▶ [BRIEF] The expected output is a verbatim reprint of the lines from the beginning of the data that follows through the line that contains "- K–Cl (3.16".

__________

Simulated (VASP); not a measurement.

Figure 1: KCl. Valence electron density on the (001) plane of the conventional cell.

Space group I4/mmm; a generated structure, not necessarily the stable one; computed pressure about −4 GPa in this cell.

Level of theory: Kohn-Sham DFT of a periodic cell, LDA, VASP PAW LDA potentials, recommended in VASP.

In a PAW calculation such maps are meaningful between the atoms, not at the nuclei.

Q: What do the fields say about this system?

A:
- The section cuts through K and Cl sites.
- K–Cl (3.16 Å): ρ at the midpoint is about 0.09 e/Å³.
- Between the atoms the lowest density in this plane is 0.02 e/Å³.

__________

▶ [TASK SOLUTION]
Simulated (VASP); not a measurement.

Figure 1: KCl. Valence electron density on the (001) plane of the conventional cell.

Space group I4/mmm; a generated structure, not necessarily the stable one; computed pressure about −4 GPa in this cell.

Level of theory: Kohn-Sham DFT of a periodic cell, LDA, VASP PAW LDA potentials, recommended in VASP.

In a PAW calculation such maps are meaningful between the atoms, not at the nuclei.

Q: What do the fields say about this system?

A:
- The section cuts through K and Cl sites.
- K–Cl (3.16 Å): ρ at the midpoint is about 0.09 e/Å³.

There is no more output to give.